| WORK REQUEST |
Retyping the data exactly is the task. Include every line.

| SUPPLIED INFORMATION |
┌──
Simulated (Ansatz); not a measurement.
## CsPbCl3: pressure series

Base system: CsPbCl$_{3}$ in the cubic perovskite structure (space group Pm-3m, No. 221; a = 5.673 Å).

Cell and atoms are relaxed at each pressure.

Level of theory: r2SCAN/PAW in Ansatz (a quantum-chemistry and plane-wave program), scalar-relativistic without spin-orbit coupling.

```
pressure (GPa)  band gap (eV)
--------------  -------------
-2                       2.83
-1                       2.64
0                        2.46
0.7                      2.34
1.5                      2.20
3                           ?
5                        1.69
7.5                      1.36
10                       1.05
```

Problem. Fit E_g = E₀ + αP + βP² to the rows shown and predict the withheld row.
└──

| EXPECTED ANSWER |
Simulated (Ansatz); not a measurement.
## CsPbCl3: pressure series

Base system: CsPbCl$_{3}$ in the cubic perovskite structure (space group Pm-3m, No. 221; a = 5.673 Å).

Cell and atoms are relaxed at each pressure.

Level of theory: r2SCAN/PAW in Ansatz (a quantum-chemistry and plane-wave program), scalar-relativistic without spin-orbit coupling.

```
pressure (GPa)  band gap (eV)
--------------  -------------
-2                       2.83
-1                       2.64
0                        2.46
0.7                      2.34
1.5                      2.20
3                           ?
5                        1.69
7.5                      1.36
10                       1.05
```

Problem. Fit E_g = E₀ + αP + βP² to the rows shown and predict the withheld row.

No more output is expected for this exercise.